• [Dataset entries]:
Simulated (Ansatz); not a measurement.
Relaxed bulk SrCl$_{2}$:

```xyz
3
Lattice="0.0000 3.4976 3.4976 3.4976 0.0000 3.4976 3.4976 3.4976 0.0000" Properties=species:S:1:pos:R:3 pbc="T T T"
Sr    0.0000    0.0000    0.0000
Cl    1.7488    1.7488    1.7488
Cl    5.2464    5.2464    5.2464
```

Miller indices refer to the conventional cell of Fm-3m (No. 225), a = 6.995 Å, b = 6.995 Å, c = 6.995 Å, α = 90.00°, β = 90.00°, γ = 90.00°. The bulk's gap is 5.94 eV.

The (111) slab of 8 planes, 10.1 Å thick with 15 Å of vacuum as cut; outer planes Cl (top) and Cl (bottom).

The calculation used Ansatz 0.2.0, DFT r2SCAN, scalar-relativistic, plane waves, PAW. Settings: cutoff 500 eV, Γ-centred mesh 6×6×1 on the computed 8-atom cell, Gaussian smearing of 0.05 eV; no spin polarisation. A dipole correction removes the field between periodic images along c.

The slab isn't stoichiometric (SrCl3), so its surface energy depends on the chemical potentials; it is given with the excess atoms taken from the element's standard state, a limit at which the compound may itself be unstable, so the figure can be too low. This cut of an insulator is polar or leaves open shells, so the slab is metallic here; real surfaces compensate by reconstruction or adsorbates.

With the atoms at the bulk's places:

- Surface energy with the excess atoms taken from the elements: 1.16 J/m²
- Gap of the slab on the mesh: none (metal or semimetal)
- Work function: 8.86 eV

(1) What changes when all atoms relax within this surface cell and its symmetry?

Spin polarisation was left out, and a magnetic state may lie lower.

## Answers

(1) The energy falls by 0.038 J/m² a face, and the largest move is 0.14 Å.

• [Requirement]: Write out every entry exactly as it appears.

• [Task answer]:
Simulated (Ansatz); not a measurement.
Relaxed bulk SrCl$_{2}$:

```xyz
3
Lattice="0.0000 3.4976 3.4976 3.4976 0.0000 3.4976 3.4976 3.4976 0.0000" Properties=species:S:1:pos:R:3 pbc="T T T"
Sr    0.0000    0.0000    0.0000
Cl    1.7488    1.7488    1.7488
Cl    5.2464    5.2464    5.2464
```

Miller indices refer to the conventional cell of Fm-3m (No. 225), a = 6.995 Å, b = 6.995 Å, c = 6.995 Å, α = 90.00°, β = 90.00°, γ = 90.00°. The bulk's gap is 5.94 eV.

The (111) slab of 8 planes, 10.1 Å thick with 15 Å of vacuum as cut; outer planes Cl (top) and Cl (bottom).

The calculation used Ansatz 0.2.0, DFT r2SCAN, scalar-relativistic, plane waves, PAW. Settings: cutoff 500 eV, Γ-centred mesh 6×6×1 on the computed 8-atom cell, Gaussian smearing of 0.05 eV; no spin polarisation. A dipole correction removes the field between periodic images along c.

The slab isn't stoichiometric (SrCl3), so its surface energy depends on the chemical potentials; it is given with the excess atoms taken from the element's standard state, a limit at which the compound may itself be unstable, so the figure can be too low. This cut of an insulator is polar or leaves open shells, so the slab is metallic here; real surfaces compensate by reconstruction or adsorbates.

With the atoms at the bulk's places:

- Surface energy with the excess atoms taken from the elements: 1.16 J/m²
- Gap of the slab on the mesh: none (metal or semimetal)
- Work function: 8.86 eV

(1) What changes when all atoms relax within this surface cell and its symmetry?

Spin polarisation was left out, and a magnetic state may lie lower.

## Answers

(1) The energy falls by 0.038 J/m² a face, and the largest move is 0.14 Å.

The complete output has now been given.